◆ **Stored data**:
=-=-=-=-=

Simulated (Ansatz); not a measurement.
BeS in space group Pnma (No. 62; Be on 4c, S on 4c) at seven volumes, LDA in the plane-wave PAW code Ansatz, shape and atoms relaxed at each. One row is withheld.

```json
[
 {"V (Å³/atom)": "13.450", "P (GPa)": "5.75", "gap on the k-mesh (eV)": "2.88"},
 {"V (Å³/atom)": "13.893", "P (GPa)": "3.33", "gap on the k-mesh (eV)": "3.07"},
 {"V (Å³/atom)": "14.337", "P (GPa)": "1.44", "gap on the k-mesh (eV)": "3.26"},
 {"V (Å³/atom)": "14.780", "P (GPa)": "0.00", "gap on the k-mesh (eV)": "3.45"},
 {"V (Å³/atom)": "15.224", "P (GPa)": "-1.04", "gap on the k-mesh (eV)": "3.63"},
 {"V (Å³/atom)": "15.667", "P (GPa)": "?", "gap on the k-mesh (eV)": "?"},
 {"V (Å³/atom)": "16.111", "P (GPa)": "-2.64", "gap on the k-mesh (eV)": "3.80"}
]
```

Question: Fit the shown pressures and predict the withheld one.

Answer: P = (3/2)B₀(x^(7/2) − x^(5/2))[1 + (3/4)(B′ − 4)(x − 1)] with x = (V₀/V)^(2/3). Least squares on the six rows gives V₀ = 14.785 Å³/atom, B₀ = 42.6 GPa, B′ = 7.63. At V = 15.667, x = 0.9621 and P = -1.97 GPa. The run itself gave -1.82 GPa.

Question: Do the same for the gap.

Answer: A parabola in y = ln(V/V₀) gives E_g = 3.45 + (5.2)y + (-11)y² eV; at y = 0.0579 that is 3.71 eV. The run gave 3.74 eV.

=-=-=-=-=

◆ **Work item**:
Reprint the entire listing exactly.

◆ **Reply**:
Simulated (Ansatz); not a measurement.
BeS in space group Pnma (No. 62; Be on 4c, S on 4c) at seven volumes, LDA in the plane-wave PAW code Ansatz, shape and atoms relaxed at each. One row is withheld.

```json
[
 {"V (Å³/atom)": "13.450", "P (GPa)": "5.75", "gap on the k-mesh (eV)": "2.88"},
 {"V (Å³/atom)": "13.893", "P (GPa)": "3.33", "gap on the k-mesh (eV)": "3.07"},
 {"V (Å³/atom)": "14.337", "P (GPa)": "1.44", "gap on the k-mesh (eV)": "3.26"},
 {"V (Å³/atom)": "14.780", "P (GPa)": "0.00", "gap on the k-mesh (eV)": "3.45"},
 {"V (Å³/atom)": "15.224", "P (GPa)": "-1.04", "gap on the k-mesh (eV)": "3.63"},
 {"V (Å³/atom)": "15.667", "P (GPa)": "?", "gap on the k-mesh (eV)": "?"},
 {"V (Å³/atom)": "16.111", "P (GPa)": "-2.64", "gap on the k-mesh (eV)": "3.80"}
]
```

Question: Fit the shown pressures and predict the withheld one.

Answer: P = (3/2)B₀(x^(7/2) − x^(5/2))[1 + (3/4)(B′ − 4)(x − 1)] with x = (V₀/V)^(2/3). Least squares on the six rows gives V₀ = 14.785 Å³/atom, B₀ = 42.6 GPa, B′ = 7.63. At V = 15.667, x = 0.9621 and P = -1.97 GPa. The run itself gave -1.82 GPa.

Question: Do the same for the gap.

Answer: A parabola in y = ln(V/V₀) gives E_g = 3.45 + (5.2)y + (-11)y² eV; at y = 0.0579 that is 3.71 eV. The run gave 3.74 eV.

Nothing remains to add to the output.